→ **EXERCISE**
Start at the first line of the listing below. Write out each line exactly, stopping after the one that contains "These files were".

→ **EXCERPTED DATA**
◆ ◆ ◆ ◆ ◆
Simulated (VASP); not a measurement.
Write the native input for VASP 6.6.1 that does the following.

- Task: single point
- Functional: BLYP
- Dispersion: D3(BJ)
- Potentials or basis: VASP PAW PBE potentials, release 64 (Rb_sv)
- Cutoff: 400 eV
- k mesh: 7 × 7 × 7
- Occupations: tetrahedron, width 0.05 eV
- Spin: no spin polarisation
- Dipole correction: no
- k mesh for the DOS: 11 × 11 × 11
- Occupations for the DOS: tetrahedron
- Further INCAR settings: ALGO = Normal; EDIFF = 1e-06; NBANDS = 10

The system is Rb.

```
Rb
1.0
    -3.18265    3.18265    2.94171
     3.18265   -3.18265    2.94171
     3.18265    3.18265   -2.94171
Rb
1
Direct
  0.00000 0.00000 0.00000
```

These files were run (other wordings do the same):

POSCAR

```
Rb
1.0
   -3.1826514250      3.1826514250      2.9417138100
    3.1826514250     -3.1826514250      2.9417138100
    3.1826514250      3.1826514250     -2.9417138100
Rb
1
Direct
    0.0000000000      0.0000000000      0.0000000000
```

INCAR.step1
◆ ◆ ◆ ◆ ◆

→ **WRITTEN REPLY**
Simulated (VASP); not a measurement.
Write the native input for VASP 6.6.1 that does the following.

- Task: single point
- Functional: BLYP
- Dispersion: D3(BJ)
- Potentials or basis: VASP PAW PBE potentials, release 64 (Rb_sv)
- Cutoff: 400 eV
- k mesh: 7 × 7 × 7
- Occupations: tetrahedron, width 0.05 eV
- Spin: no spin polarisation
- Dipole correction: no
- k mesh for the DOS: 11 × 11 × 11
- Occupations for the DOS: tetrahedron
- Further INCAR settings: ALGO = Normal; EDIFF = 1e-06; NBANDS = 10

The system is Rb.

```
Rb
1.0
    -3.18265    3.18265    2.94171
     3.18265   -3.18265    2.94171
     3.18265    3.18265   -2.94171
Rb
1
Direct
  0.00000 0.00000 0.00000
```

These files were run (other wordings do the same):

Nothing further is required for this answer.